RECORDS SHOWN:
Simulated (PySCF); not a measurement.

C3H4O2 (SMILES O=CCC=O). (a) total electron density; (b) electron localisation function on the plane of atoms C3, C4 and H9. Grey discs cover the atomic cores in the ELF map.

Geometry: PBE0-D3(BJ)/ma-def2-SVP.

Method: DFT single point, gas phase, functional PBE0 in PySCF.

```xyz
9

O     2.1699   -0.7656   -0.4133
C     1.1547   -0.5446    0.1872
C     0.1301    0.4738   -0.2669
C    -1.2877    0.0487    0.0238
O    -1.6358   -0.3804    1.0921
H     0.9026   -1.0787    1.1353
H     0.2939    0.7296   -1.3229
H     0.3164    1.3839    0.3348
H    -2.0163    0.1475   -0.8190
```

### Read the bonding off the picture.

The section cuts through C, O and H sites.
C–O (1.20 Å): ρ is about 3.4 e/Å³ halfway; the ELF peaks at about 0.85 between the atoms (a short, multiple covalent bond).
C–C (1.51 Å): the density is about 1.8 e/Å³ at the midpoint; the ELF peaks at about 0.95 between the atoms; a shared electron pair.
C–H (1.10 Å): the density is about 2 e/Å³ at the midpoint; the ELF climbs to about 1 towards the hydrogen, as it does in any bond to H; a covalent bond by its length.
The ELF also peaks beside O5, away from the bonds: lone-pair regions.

REQUIRED ACTION:
Within the material above, the line with "C–C (1.51 Å): the" opens the range and the line with "C–H (1.10 Å): the" closes it; reproduce that range word for word.

RESPONSE:
C–C (1.51 Å): the density is about 1.8 e/Å³ at the midpoint; the ELF peaks at about 0.95 between the atoms; a shared electron pair.
C–H (1.10 Å): the density is about 2 e/Å³ at the midpoint; the ELF climbs to about 1 towards the hydrogen, as it does in any bond to H; a covalent bond by its length.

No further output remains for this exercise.